### Provided material
--------------------------------

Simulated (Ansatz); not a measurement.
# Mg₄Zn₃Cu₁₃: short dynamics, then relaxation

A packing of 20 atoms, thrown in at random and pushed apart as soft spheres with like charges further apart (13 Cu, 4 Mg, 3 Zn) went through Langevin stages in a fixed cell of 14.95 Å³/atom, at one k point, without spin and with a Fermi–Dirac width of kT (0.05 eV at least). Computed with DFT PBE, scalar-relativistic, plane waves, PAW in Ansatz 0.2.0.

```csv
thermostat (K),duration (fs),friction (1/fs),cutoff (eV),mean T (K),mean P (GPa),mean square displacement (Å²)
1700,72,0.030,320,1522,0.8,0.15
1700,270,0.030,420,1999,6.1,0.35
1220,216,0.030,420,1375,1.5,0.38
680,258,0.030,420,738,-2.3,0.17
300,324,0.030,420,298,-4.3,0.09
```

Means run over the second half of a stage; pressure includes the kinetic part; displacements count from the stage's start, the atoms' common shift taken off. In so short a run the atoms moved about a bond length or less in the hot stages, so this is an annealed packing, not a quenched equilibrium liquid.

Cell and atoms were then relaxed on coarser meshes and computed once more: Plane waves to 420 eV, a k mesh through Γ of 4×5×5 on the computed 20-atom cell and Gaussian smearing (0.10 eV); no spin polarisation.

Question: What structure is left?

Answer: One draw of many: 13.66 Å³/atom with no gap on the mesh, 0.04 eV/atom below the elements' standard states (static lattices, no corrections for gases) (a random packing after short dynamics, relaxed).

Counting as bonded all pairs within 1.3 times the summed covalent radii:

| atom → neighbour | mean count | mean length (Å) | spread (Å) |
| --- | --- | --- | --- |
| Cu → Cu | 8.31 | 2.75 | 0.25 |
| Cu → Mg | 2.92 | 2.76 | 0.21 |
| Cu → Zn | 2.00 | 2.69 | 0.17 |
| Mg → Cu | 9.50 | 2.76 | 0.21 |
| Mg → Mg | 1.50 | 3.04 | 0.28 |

--------------------------------

### Assignment
Word for word, reproduce the listing above from its start up to and including the line that has "Means run over". Give only those lines.

### Exercise result
Simulated (Ansatz); not a measurement.
# Mg₄Zn₃Cu₁₃: short dynamics, then relaxation

A packing of 20 atoms, thrown in at random and pushed apart as soft spheres with like charges further apart (13 Cu, 4 Mg, 3 Zn) went through Langevin stages in a fixed cell of 14.95 Å³/atom, at one k point, without spin and with a Fermi–Dirac width of kT (0.05 eV at least). Computed with DFT PBE, scalar-relativistic, plane waves, PAW in Ansatz 0.2.0.

```csv
thermostat (K),duration (fs),friction (1/fs),cutoff (eV),mean T (K),mean P (GPa),mean square displacement (Å²)
1700,72,0.030,320,1522,0.8,0.15
1700,270,0.030,420,1999,6.1,0.35
1220,216,0.030,420,1375,1.5,0.38
680,258,0.030,420,738,-2.3,0.17
300,324,0.030,420,298,-4.3,0.09
```

Means run over the second half of a stage; pressure includes the kinetic part; displacements count from the stage's start, the atoms' common shift taken off. In so short a run the atoms moved about a bond length or less in the hot stages, so this is an annealed packing, not a quenched equilibrium liquid.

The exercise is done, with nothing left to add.